# # # # #

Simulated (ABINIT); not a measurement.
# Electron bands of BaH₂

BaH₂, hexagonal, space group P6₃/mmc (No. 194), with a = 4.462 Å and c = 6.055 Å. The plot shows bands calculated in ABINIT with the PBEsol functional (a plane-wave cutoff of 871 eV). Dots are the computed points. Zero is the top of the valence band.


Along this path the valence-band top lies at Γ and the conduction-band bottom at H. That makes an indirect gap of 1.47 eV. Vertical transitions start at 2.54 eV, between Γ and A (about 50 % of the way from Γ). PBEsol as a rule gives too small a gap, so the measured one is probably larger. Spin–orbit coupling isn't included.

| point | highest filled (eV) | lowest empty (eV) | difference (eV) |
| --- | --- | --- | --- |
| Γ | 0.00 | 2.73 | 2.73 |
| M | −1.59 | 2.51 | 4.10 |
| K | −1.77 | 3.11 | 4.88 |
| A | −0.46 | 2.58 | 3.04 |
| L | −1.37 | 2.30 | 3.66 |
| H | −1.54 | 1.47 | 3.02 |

# # # # #

### BRIEF:
Return the material exactly as it stands above, but only from its first line to the line containing "difference (eV) |", both ends included.

### TASK RESPONSE:
Simulated (ABINIT); not a measurement.
# Electron bands of BaH₂

BaH₂, hexagonal, space group P6₃/mmc (No. 194), with a = 4.462 Å and c = 6.055 Å. The plot shows bands calculated in ABINIT with the PBEsol functional (a plane-wave cutoff of 871 eV). Dots are the computed points. Zero is the top of the valence band.


Along this path the valence-band top lies at Γ and the conduction-band bottom at H. That makes an indirect gap of 1.47 eV. Vertical transitions start at 2.54 eV, between Γ and A (about 50 % of the way from Γ). PBEsol as a rule gives too small a gap, so the measured one is probably larger. Spin–orbit coupling isn't included.

| point | highest filled (eV) | lowest empty (eV) | difference (eV) |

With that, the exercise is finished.